Supplied data:
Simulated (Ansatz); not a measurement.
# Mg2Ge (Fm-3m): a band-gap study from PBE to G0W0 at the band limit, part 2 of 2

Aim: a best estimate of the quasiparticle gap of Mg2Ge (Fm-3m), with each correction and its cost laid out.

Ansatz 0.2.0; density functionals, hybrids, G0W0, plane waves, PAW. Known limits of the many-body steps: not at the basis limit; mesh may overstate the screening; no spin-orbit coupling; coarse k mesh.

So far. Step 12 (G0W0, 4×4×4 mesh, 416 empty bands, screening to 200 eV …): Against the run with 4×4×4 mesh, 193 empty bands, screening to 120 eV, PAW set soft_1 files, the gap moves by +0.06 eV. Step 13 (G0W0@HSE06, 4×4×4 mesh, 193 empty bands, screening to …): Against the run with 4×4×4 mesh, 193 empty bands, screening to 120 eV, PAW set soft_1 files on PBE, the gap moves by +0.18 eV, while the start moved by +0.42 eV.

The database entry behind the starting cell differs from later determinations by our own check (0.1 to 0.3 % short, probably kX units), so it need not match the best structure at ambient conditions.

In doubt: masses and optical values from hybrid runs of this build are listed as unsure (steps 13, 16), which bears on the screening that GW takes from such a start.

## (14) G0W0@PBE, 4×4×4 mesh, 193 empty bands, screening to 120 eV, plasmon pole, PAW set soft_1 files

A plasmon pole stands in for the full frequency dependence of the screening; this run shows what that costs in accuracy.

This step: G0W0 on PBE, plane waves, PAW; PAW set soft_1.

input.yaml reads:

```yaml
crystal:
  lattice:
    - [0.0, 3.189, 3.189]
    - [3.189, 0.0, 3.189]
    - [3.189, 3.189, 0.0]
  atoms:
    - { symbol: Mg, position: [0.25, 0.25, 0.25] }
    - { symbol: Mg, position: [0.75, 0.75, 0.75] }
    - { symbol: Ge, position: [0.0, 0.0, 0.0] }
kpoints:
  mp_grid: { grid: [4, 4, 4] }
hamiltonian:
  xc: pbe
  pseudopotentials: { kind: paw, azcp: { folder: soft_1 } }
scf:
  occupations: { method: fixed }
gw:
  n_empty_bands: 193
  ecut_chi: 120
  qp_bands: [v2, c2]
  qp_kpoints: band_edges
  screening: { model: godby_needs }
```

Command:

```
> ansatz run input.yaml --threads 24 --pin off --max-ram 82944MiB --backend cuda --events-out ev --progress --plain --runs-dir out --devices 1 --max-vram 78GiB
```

Assignment: Could you write out exactly the lines above, starting at the first one and ending with the line that has "So far. Step"?

Response box:
Simulated (Ansatz); not a measurement.
# Mg2Ge (Fm-3m): a band-gap study from PBE to G0W0 at the band limit, part 2 of 2

Aim: a best estimate of the quasiparticle gap of Mg2Ge (Fm-3m), with each correction and its cost laid out.

Ansatz 0.2.0; density functionals, hybrids, G0W0, plane waves, PAW. Known limits of the many-body steps: not at the basis limit; mesh may overstate the screening; no spin-orbit coupling; coarse k mesh.

So far. Step 12 (G0W0, 4×4×4 mesh, 416 empty bands, screening to 200 eV …): Against the run with 4×4×4 mesh, 193 empty bands, screening to 120 eV, PAW set soft_1 files, the gap moves by +0.06 eV. Step 13 (G0W0@HSE06, 4×4×4 mesh, 193 empty bands, screening to …): Against the run with 4×4×4 mesh, 193 empty bands, screening to 120 eV, PAW set soft_1 files on PBE, the gap moves by +0.18 eV, while the start moved by +0.42 eV.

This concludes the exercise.